- - - - -
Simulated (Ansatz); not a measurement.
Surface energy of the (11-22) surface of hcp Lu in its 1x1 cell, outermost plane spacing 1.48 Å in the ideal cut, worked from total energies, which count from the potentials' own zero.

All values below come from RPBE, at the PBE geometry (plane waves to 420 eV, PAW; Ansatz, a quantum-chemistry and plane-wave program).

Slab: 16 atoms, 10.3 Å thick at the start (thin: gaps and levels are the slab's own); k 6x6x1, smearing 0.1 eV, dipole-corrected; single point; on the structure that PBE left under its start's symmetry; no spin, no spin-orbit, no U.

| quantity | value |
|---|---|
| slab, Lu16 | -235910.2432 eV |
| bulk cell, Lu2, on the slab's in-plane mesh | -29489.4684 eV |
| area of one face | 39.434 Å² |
- - - - -

Each record is to be given again in full, exactly as it reads.

Simulated (Ansatz); not a measurement.
Surface energy of the (11-22) surface of hcp Lu in its 1x1 cell, outermost plane spacing 1.48 Å in the ideal cut, worked from total energies, which count from the potentials' own zero.

All values below come from RPBE, at the PBE geometry (plane waves to 420 eV, PAW; Ansatz, a quantum-chemistry and plane-wave program).

Slab: 16 atoms, 10.3 Å thick at the start (thin: gaps and levels are the slab's own); k 6x6x1, smearing 0.1 eV, dipole-corrected; single point; on the structure that PBE left under its start's symmetry; no spin, no spin-orbit, no U.

| quantity | value |
|---|---|
| slab, Lu16 | -235910.2432 eV |
| bulk cell, Lu2, on the slab's in-plane mesh | -29489.4684 eV |
| area of one face | 39.434 Å² |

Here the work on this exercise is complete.